● Requirement
This exercise calls for the records to be repeated in full, exactly as written.

● Study material
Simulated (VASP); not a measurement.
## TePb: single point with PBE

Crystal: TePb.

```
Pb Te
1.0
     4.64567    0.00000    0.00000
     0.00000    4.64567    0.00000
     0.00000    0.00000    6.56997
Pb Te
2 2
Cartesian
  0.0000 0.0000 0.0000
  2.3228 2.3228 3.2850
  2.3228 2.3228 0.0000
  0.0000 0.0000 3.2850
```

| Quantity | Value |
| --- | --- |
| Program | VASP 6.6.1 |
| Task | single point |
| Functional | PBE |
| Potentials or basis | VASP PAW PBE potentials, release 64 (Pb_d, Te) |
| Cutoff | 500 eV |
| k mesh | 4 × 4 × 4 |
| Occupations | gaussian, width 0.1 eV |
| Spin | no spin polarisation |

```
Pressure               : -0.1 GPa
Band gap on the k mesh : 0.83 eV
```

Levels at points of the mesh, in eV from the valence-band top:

● Answer section
Simulated (VASP); not a measurement.
## TePb: single point with PBE

Crystal: TePb.

```
Pb Te
1.0
     4.64567    0.00000    0.00000
     0.00000    4.64567    0.00000
     0.00000    0.00000    6.56997
Pb Te
2 2
Cartesian
  0.0000 0.0000 0.0000
  2.3228 2.3228 3.2850
  2.3228 2.3228 0.0000
  0.0000 0.0000 3.2850
```

| Quantity | Value |
| --- | --- |
| Program | VASP 6.6.1 |
| Task | single point |
| Functional | PBE |
| Potentials or basis | VASP PAW PBE potentials, release 64 (Pb_d, Te) |
| Cutoff | 500 eV |
| k mesh | 4 × 4 × 4 |
| Occupations | gaussian, width 0.1 eV |
| Spin | no spin polarisation |

```
Pressure               : -0.1 GPa
Band gap on the k mesh : 0.83 eV
```

Levels at points of the mesh, in eV from the valence-band top:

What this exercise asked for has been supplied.